[[ Data shown open ]]

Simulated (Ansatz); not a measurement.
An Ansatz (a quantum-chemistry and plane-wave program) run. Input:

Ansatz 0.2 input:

[[ Data shown closed ]]

§ **Task item**
Extract the first line above and each line after it up to and including the one with "An Ansatz (a", please, exactly and with nothing else.

§ **Exercise response**
Simulated (Ansatz); not a measurement.
An Ansatz (a quantum-chemistry and plane-wave program) run. Input:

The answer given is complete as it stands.